* Work request
Repeat the lines from the line with "### 2. Ground state" to the line with "bottom | 0, 0, 0 |" in the listing below, keeping both end lines and adding nothing.

BEGIN

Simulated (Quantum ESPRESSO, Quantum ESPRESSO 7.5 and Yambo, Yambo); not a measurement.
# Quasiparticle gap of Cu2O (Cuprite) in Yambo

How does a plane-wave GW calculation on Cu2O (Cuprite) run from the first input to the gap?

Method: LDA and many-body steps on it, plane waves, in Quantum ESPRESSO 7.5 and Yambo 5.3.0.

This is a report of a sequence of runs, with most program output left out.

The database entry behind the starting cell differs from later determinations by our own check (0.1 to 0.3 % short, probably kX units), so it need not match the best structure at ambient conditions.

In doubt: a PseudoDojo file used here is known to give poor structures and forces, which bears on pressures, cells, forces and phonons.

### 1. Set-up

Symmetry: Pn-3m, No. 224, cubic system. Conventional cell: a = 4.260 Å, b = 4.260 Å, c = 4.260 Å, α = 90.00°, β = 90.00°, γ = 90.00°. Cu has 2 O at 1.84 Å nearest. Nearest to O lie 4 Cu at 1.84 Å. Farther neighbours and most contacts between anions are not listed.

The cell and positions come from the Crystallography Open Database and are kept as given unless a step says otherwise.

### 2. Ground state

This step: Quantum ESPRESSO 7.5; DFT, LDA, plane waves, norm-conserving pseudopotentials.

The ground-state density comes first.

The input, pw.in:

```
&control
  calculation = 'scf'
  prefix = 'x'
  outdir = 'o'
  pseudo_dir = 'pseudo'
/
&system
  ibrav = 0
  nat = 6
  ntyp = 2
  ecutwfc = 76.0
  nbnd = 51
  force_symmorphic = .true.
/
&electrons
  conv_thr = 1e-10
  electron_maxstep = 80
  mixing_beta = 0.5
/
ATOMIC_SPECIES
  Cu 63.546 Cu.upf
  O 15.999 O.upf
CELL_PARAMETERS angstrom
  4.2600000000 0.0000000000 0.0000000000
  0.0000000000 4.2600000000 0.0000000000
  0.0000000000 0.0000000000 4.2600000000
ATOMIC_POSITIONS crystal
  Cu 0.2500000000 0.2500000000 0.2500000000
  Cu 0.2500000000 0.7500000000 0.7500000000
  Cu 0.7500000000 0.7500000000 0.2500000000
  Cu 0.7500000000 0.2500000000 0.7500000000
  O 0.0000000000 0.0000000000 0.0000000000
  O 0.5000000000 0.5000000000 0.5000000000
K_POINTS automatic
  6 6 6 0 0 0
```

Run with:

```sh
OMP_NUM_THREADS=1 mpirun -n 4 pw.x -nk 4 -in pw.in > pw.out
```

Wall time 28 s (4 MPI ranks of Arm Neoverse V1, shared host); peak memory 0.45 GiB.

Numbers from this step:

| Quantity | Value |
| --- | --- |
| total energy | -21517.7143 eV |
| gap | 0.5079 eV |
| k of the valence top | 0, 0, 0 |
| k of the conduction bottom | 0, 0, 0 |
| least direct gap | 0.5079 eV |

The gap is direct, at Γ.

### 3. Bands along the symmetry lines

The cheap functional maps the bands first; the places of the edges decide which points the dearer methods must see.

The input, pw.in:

END

* Answer section
### 2. Ground state

This step: Quantum ESPRESSO 7.5; DFT, LDA, plane waves, norm-conserving pseudopotentials.

The ground-state density comes first.

The input, pw.in:

```
&control
  calculation = 'scf'
  prefix = 'x'
  outdir = 'o'
  pseudo_dir = 'pseudo'
/
&system
  ibrav = 0
  nat = 6
  ntyp = 2
  ecutwfc = 76.0
  nbnd = 51
  force_symmorphic = .true.
/
&electrons
  conv_thr = 1e-10
  electron_maxstep = 80
  mixing_beta = 0.5
/
ATOMIC_SPECIES
  Cu 63.546 Cu.upf
  O 15.999 O.upf
CELL_PARAMETERS angstrom
  4.2600000000 0.0000000000 0.0000000000
  0.0000000000 4.2600000000 0.0000000000
  0.0000000000 0.0000000000 4.2600000000
ATOMIC_POSITIONS crystal
  Cu 0.2500000000 0.2500000000 0.2500000000
  Cu 0.2500000000 0.7500000000 0.7500000000
  Cu 0.7500000000 0.7500000000 0.2500000000
  Cu 0.7500000000 0.2500000000 0.7500000000
  O 0.0000000000 0.0000000000 0.0000000000
  O 0.5000000000 0.5000000000 0.5000000000
K_POINTS automatic
  6 6 6 0 0 0
```

Run with:

```sh
OMP_NUM_THREADS=1 mpirun -n 4 pw.x -nk 4 -in pw.in > pw.out
```

Wall time 28 s (4 MPI ranks of Arm Neoverse V1, shared host); peak memory 0.45 GiB.

Numbers from this step:

| Quantity | Value |
| --- | --- |
| total energy | -21517.7143 eV |
| gap | 0.5079 eV |
| k of the valence top | 0, 0, 0 |
| k of the conduction bottom | 0, 0, 0 |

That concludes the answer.